* Given information:
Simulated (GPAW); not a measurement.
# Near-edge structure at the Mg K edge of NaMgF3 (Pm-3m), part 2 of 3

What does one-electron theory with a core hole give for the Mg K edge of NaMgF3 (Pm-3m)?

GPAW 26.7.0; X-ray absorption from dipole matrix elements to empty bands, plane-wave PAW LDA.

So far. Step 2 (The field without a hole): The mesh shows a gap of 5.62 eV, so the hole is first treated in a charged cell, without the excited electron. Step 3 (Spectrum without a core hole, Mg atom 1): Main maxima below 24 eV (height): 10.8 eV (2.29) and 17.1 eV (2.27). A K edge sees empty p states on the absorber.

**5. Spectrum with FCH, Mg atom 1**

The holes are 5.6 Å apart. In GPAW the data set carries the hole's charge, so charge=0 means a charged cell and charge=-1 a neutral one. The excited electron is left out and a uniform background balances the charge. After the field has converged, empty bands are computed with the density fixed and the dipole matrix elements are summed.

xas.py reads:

* Task item: Please transcribe the material line by line, exactly, from its opening line through the line that contains "The holes are".

* Answer section:
Simulated (GPAW); not a measurement.
# Near-edge structure at the Mg K edge of NaMgF3 (Pm-3m), part 2 of 3

What does one-electron theory with a core hole give for the Mg K edge of NaMgF3 (Pm-3m)?

GPAW 26.7.0; X-ray absorption from dipole matrix elements to empty bands, plane-wave PAW LDA.

So far. Step 2 (The field without a hole): The mesh shows a gap of 5.62 eV, so the hole is first treated in a charged cell, without the excited electron. Step 3 (Spectrum without a core hole, Mg atom 1): Main maxima below 24 eV (height): 10.8 eV (2.29) and 17.1 eV (2.27). A K edge sees empty p states on the absorber.

**5. Spectrum with FCH, Mg atom 1**

The holes are 5.6 Å apart. In GPAW the data set carries the hole's charge, so charge=0 means a charged cell and charge=-1 a neutral one. The excited electron is left out and a uniform background balances the charge. After the field has converged, empty bands are computed with the density fixed and the dipole matrix elements are summed.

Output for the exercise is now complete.